= Beginning of Section =

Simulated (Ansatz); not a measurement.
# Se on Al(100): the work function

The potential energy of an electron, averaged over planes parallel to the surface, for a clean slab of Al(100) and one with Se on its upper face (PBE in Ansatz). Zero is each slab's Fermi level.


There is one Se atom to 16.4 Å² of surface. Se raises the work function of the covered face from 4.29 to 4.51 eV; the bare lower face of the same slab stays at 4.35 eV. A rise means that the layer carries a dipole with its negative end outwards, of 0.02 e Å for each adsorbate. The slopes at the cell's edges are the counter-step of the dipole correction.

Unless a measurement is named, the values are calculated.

= End of Section =

### Required action
Quote the records above exactly, from the first line through the line containing "The potential energy", and nothing more.

### Task answer
Simulated (Ansatz); not a measurement.
# Se on Al(100): the work function

The potential energy of an electron, averaged over planes parallel to the surface, for a clean slab of Al(100) and one with Se on its upper face (PBE in Ansatz). Zero is each slab's Fermi level.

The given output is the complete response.